▶ _Information provided_:
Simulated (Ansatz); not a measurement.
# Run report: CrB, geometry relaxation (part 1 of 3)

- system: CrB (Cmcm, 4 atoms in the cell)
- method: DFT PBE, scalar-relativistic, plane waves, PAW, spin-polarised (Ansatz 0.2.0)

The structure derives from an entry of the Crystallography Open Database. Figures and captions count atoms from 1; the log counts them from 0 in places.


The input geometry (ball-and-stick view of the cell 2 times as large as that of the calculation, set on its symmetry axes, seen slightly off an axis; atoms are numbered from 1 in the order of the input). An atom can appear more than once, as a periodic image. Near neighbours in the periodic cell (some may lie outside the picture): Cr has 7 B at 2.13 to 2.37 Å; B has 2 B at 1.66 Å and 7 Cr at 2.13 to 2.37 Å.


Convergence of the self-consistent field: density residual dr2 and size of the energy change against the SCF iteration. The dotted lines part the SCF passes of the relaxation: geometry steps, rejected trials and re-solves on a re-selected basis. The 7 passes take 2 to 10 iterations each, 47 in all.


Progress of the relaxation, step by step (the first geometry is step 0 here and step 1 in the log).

▶ _Brief_: Begin with the first line of the records and finish with the line containing "The input geometry". Reproduce those lines exactly, both ends included, and nothing else.

▶ _Task solution_:
Simulated (Ansatz); not a measurement.
# Run report: CrB, geometry relaxation (part 1 of 3)

- system: CrB (Cmcm, 4 atoms in the cell)
- method: DFT PBE, scalar-relativistic, plane waves, PAW, spin-polarised (Ansatz 0.2.0)

The structure derives from an entry of the Crystallography Open Database. Figures and captions count atoms from 1; the log counts them from 0 in places.


The input geometry (ball-and-stick view of the cell 2 times as large as that of the calculation, set on its symmetry axes, seen slightly off an axis; atoms are numbered from 1 in the order of the input). An atom can appear more than once, as a periodic image. Near neighbours in the periodic cell (some may lie outside the picture): Cr has 7 B at 2.13 to 2.37 Å; B has 2 B at 1.66 Å and 7 Cr at 2.13 to 2.37 Å.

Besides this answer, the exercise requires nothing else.